(SUPPLIED INFORMATION begins)

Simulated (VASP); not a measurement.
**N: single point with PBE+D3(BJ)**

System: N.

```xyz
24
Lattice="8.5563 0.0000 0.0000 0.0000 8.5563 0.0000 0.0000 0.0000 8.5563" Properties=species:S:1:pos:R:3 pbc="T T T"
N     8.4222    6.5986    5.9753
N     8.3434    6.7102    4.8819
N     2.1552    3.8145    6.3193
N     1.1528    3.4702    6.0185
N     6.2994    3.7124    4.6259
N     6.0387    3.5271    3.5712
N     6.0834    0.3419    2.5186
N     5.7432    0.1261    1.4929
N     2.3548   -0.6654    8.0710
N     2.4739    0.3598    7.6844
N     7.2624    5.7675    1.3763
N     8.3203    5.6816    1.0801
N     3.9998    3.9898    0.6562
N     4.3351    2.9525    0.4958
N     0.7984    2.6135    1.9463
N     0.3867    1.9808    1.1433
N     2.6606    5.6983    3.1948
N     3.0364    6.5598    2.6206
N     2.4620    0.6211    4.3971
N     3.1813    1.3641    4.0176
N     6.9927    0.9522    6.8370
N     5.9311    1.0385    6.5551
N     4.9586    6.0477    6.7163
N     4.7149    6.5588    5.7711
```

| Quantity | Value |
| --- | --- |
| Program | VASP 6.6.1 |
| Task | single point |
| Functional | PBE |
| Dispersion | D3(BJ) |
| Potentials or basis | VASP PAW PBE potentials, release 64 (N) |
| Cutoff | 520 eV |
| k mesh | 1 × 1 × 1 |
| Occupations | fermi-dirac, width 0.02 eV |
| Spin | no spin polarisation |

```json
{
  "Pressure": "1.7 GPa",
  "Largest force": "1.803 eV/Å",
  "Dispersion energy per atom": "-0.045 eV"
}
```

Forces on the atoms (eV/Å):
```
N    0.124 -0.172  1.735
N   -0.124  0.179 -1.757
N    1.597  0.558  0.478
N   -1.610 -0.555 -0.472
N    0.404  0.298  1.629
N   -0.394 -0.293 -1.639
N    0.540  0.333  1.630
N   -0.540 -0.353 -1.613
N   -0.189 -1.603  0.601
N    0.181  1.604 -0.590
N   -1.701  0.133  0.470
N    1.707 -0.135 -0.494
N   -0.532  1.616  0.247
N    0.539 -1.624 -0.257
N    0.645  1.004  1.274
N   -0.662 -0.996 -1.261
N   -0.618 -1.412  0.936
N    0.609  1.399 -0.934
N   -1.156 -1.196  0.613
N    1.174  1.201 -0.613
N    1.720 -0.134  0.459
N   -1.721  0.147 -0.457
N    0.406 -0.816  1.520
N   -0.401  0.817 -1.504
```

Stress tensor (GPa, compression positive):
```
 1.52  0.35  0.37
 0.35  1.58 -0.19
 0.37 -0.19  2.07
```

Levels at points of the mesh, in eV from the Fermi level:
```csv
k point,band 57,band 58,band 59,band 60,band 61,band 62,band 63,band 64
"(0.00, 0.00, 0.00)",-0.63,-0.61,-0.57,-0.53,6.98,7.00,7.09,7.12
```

(SUPPLIED INFORMATION ends)

Begin at the line that has "point with PBE+D3(BJ)**" in the entries above; stop after the line that has "Functional | PBE |". Transcribe exactly those lines and no others.

**N: single point with PBE+D3(BJ)**

System: N.

```xyz
24
Lattice="8.5563 0.0000 0.0000 0.0000 8.5563 0.0000 0.0000 0.0000 8.5563" Properties=species:S:1:pos:R:3 pbc="T T T"
N     8.4222    6.5986    5.9753
N     8.3434    6.7102    4.8819
N     2.1552    3.8145    6.3193
N     1.1528    3.4702    6.0185
N     6.2994    3.7124    4.6259
N     6.0387    3.5271    3.5712
N     6.0834    0.3419    2.5186
N     5.7432    0.1261    1.4929
N     2.3548   -0.6654    8.0710
N     2.4739    0.3598    7.6844
N     7.2624    5.7675    1.3763
N     8.3203    5.6816    1.0801
N     3.9998    3.9898    0.6562
N     4.3351    2.9525    0.4958
N     0.7984    2.6135    1.9463
N     0.3867    1.9808    1.1433
N     2.6606    5.6983    3.1948
N     3.0364    6.5598    2.6206
N     2.4620    0.6211    4.3971
N     3.1813    1.3641    4.0176
N     6.9927    0.9522    6.8370
N     5.9311    1.0385    6.5551
N     4.9586    6.0477    6.7163
N     4.7149    6.5588    5.7711
```

| Quantity | Value |
| --- | --- |
| Program | VASP 6.6.1 |
| Task | single point |
| Functional | PBE |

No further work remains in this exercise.